# Assignment
Give back all of the records exactly.

# Information
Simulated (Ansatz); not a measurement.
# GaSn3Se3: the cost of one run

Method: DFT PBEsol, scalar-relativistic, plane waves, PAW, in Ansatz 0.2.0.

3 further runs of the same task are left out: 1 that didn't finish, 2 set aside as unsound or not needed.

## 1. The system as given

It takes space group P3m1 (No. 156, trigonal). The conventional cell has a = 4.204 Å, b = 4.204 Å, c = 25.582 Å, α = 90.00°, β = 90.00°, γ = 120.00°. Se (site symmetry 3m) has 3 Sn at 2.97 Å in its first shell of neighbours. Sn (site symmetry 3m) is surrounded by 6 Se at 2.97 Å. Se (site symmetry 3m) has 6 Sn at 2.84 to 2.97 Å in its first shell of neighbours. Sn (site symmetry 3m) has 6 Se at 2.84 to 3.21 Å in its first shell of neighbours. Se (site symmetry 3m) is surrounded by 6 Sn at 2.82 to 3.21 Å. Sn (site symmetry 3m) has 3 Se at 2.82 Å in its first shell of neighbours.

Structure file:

# Task answer
Simulated (Ansatz); not a measurement.
# GaSn3Se3: the cost of one run

Method: DFT PBEsol, scalar-relativistic, plane waves, PAW, in Ansatz 0.2.0.

3 further runs of the same task are left out: 1 that didn't finish, 2 set aside as unsound or not needed.

## 1. The system as given

It takes space group P3m1 (No. 156, trigonal). The conventional cell has a = 4.204 Å, b = 4.204 Å, c = 25.582 Å, α = 90.00°, β = 90.00°, γ = 120.00°. Se (site symmetry 3m) has 3 Sn at 2.97 Å in its first shell of neighbours. Sn (site symmetry 3m) is surrounded by 6 Se at 2.97 Å. Se (site symmetry 3m) has 6 Sn at 2.84 to 2.97 Å in its first shell of neighbours. Sn (site symmetry 3m) has 6 Se at 2.84 to 3.21 Å in its first shell of neighbours. Se (site symmetry 3m) is surrounded by 6 Sn at 2.82 to 3.21 Å. Sn (site symmetry 3m) has 3 Se at 2.82 Å in its first shell of neighbours.

Structure file:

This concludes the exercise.